————————
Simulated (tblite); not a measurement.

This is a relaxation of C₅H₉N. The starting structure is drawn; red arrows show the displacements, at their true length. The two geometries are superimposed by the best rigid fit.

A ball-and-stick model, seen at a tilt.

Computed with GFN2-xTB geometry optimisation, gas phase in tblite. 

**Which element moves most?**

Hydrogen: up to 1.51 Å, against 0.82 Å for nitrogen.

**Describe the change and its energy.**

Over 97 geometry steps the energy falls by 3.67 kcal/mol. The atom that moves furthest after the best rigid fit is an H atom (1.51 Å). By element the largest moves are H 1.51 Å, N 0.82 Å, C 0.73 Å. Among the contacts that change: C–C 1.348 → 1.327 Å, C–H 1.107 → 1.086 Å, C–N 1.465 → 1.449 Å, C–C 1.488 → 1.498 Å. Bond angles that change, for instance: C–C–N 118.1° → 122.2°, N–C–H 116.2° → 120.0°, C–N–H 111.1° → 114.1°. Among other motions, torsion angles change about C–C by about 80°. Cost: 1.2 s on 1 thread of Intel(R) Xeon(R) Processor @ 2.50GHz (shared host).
————————

● Exercise:
Reproduce only the lines above, starting at the line with "Hydrogen: up to" and ending at the line with "and its energy.**", exactly as written.

● Exercise result:
Hydrogen: up to 1.51 Å, against 0.82 Å for nitrogen.

**Describe the change and its energy.**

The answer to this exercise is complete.